--- Work request ---
The listing has to be given again in full and exactly.

--- Information shown ---
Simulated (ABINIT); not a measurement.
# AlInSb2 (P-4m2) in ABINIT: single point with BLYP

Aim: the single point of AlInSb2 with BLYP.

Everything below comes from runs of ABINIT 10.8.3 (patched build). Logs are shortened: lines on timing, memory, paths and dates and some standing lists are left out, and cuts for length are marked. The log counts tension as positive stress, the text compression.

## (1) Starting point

--- Response area ---
Simulated (ABINIT); not a measurement.
# AlInSb2 (P-4m2) in ABINIT: single point with BLYP

Aim: the single point of AlInSb2 with BLYP.

Everything below comes from runs of ABINIT 10.8.3 (patched build). Logs are shortened: lines on timing, memory, paths and dates and some standing lists are left out, and cuts for length are marked. The log counts tension as positive stress, the text compression.

## (1) Starting point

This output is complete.